Required action:
Among the entries below, one line contains "The dashed curve" and another contains "Weak waves in". Transcribe those two lines and every line between them, exactly.

BEGIN Dataset excerpts
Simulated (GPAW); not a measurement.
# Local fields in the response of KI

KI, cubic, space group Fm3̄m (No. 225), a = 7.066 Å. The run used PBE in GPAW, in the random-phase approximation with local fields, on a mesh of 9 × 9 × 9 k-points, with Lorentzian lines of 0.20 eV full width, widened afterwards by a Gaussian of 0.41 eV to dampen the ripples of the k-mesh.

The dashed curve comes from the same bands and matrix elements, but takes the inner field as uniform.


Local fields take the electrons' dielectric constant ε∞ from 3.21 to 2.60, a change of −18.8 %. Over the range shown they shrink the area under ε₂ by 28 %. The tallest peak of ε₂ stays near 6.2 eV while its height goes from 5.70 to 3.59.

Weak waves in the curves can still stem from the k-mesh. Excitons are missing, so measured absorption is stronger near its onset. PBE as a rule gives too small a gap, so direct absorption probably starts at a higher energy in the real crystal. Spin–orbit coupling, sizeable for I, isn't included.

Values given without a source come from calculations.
END Dataset excerpts

Written solution:
The dashed curve comes from the same bands and matrix elements, but takes the inner field as uniform.


Local fields take the electrons' dielectric constant ε∞ from 3.21 to 2.60, a change of −18.8 %. Over the range shown they shrink the area under ε₂ by 28 %. The tallest peak of ε₂ stays near 6.2 eV while its height goes from 5.70 to 3.59.

Weak waves in the curves can still stem from the k-mesh. Excitons are missing, so measured absorption is stronger near its onset. PBE as a rule gives too small a gap, so direct absorption probably starts at a higher energy in the real crystal. Spin–orbit coupling, sizeable for I, isn't included.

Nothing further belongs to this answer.